▶ _TASK ITEM_: From the opening line of the records through the line bearing "Settings: PBE, 10×10×6", set down every line exactly.

========================================
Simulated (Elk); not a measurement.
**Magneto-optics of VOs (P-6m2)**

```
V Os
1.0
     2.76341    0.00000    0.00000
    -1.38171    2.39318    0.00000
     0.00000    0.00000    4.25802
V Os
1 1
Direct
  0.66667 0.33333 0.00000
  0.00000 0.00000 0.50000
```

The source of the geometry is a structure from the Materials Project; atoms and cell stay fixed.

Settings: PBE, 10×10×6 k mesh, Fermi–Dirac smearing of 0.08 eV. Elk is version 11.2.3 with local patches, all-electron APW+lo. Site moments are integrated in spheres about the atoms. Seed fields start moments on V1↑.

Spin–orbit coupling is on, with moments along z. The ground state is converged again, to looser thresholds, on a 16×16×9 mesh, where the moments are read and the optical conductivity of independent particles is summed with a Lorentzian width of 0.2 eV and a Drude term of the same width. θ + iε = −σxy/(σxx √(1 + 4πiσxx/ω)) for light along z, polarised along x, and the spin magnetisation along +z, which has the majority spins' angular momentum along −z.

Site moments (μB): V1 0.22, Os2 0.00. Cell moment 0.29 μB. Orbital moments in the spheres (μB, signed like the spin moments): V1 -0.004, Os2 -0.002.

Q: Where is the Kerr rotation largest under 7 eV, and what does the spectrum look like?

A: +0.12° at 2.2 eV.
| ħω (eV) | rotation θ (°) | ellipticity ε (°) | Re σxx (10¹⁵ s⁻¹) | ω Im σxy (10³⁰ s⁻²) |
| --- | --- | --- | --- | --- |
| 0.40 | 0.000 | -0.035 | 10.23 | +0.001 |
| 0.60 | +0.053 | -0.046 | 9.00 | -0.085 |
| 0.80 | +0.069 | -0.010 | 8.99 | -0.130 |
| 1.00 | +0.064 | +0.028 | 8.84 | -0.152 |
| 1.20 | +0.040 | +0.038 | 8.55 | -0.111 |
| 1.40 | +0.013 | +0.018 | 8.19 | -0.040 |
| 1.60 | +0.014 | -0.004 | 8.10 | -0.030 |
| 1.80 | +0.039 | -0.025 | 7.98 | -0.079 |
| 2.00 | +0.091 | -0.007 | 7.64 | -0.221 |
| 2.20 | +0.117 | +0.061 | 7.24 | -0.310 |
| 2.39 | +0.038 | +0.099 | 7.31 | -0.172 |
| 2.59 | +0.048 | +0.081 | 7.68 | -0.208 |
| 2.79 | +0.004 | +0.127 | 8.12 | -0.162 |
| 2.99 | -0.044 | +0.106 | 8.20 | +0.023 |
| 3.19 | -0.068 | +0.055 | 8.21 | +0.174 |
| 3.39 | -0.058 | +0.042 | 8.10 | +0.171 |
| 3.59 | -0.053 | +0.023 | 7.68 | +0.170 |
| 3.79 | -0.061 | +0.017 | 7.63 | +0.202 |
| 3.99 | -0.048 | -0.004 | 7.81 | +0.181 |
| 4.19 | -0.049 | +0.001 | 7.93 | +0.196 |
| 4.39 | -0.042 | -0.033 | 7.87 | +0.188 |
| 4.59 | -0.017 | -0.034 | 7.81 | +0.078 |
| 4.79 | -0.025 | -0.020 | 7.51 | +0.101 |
========================================

▶ _WRITTEN REPLY_:
Simulated (Elk); not a measurement.
**Magneto-optics of VOs (P-6m2)**

```
V Os
1.0
     2.76341    0.00000    0.00000
    -1.38171    2.39318    0.00000
     0.00000    0.00000    4.25802
V Os
1 1
Direct
  0.66667 0.33333 0.00000
  0.00000 0.00000 0.50000
```

The source of the geometry is a structure from the Materials Project; atoms and cell stay fixed.

Settings: PBE, 10×10×6 k mesh, Fermi–Dirac smearing of 0.08 eV. Elk is version 11.2.3 with local patches, all-electron APW+lo. Site moments are integrated in spheres about the atoms. Seed fields start moments on V1↑.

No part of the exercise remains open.